ASSIGNMENT = From the entries below, retype only the lines from the one with "Question: Which is" through the one with "Answer: A is", exactly as written.

GIVEN DATA =
###
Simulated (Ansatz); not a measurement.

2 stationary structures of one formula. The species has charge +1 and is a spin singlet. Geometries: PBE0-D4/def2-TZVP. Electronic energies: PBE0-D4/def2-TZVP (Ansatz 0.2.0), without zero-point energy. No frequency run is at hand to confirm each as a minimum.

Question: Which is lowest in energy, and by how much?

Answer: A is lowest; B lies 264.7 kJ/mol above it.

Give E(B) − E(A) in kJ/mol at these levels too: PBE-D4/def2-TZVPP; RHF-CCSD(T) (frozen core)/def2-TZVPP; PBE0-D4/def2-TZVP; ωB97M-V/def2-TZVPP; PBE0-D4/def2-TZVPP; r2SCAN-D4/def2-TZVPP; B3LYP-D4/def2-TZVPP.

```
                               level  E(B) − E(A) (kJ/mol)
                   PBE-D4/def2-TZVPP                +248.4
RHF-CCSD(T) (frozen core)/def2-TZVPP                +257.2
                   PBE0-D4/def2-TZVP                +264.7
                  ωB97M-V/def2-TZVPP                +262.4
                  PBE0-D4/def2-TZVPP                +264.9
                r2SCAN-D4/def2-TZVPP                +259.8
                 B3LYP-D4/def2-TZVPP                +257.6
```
###

TASK OUTPUT =
Question: Which is lowest in energy, and by how much?

Answer: A is lowest; B lies 264.7 kJ/mol above it.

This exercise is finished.